Source information —
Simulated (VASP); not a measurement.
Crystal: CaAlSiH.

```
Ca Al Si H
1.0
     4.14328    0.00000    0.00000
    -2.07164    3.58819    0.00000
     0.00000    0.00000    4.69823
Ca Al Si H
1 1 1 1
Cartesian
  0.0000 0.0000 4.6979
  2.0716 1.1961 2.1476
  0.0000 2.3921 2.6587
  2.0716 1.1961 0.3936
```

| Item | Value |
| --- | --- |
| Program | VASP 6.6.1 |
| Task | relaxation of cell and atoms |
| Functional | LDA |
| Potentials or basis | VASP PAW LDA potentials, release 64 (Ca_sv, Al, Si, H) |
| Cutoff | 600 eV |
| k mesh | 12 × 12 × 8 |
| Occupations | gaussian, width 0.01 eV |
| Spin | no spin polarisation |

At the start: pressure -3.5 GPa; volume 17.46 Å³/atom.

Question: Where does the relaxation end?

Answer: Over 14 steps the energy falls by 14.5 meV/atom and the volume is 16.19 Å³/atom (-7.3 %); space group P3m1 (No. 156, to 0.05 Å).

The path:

Work instruction — In the answer, the lines from the first line of the data above through the line containing "Answer: Over 14" must appear exactly as written, with nothing else.

Written solution —
Simulated (VASP); not a measurement.
Crystal: CaAlSiH.

```
Ca Al Si H
1.0
     4.14328    0.00000    0.00000
    -2.07164    3.58819    0.00000
     0.00000    0.00000    4.69823
Ca Al Si H
1 1 1 1
Cartesian
  0.0000 0.0000 4.6979
  2.0716 1.1961 2.1476
  0.0000 2.3921 2.6587
  2.0716 1.1961 0.3936
```

| Item | Value |
| --- | --- |
| Program | VASP 6.6.1 |
| Task | relaxation of cell and atoms |
| Functional | LDA |
| Potentials or basis | VASP PAW LDA potentials, release 64 (Ca_sv, Al, Si, H) |
| Cutoff | 600 eV |
| k mesh | 12 × 12 × 8 |
| Occupations | gaussian, width 0.01 eV |
| Spin | no spin polarisation |

At the start: pressure -3.5 GPa; volume 17.46 Å³/atom.

Question: Where does the relaxation end?

Answer: Over 14 steps the energy falls by 14.5 meV/atom and the volume is 16.19 Å³/atom (-7.3 %); space group P3m1 (No. 156, to 0.05 Å).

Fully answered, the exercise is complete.